###
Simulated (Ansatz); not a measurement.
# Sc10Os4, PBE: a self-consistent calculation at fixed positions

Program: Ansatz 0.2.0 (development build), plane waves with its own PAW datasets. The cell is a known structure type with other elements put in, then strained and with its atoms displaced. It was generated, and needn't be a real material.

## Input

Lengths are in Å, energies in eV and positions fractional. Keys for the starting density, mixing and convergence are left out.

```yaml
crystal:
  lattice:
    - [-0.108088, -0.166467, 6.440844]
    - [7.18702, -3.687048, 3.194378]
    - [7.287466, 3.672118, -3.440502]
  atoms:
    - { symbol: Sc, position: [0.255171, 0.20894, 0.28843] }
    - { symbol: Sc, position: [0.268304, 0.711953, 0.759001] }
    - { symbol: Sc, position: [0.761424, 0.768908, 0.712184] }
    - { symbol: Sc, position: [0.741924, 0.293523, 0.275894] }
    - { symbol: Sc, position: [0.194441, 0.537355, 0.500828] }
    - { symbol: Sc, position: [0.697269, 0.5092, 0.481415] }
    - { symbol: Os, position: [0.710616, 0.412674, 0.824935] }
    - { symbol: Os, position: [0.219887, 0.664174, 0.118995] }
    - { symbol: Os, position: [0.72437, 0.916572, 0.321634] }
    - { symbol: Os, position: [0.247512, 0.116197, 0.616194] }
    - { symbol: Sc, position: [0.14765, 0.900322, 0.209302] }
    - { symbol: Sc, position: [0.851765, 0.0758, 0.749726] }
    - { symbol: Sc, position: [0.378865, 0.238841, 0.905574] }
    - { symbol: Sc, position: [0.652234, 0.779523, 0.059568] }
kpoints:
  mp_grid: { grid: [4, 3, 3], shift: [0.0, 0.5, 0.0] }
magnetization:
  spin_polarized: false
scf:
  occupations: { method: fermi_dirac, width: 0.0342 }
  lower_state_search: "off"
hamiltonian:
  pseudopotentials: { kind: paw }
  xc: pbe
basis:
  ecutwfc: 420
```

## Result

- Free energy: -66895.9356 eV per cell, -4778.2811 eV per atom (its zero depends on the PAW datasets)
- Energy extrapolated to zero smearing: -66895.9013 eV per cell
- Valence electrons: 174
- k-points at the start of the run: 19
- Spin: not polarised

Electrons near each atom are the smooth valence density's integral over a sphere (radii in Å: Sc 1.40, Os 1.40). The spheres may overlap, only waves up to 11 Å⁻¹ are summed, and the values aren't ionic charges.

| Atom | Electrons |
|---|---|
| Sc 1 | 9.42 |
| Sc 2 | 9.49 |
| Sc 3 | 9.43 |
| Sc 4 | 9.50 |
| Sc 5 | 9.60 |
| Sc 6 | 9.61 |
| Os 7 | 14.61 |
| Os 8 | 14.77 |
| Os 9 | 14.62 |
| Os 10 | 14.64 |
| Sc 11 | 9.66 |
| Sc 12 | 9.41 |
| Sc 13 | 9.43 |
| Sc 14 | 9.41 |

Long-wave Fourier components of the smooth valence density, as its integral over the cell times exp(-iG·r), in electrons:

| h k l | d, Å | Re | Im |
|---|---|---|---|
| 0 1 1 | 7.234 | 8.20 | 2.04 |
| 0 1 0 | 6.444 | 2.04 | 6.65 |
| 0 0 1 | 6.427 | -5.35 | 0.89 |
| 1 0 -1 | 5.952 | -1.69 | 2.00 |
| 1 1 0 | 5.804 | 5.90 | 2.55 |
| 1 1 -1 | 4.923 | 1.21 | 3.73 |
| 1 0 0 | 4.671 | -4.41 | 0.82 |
###

→ ASSIGNMENT:
Working from the material above, retype exactly the lines from the one with "5.90 | 2.55 |" through the one with "1.21 | 3.73 |", both included, and only those lines.

→ ANSWER AREA:
| 1 1 0 | 5.804 | 5.90 | 2.55 |
| 1 1 -1 | 4.923 | 1.21 | 3.73 |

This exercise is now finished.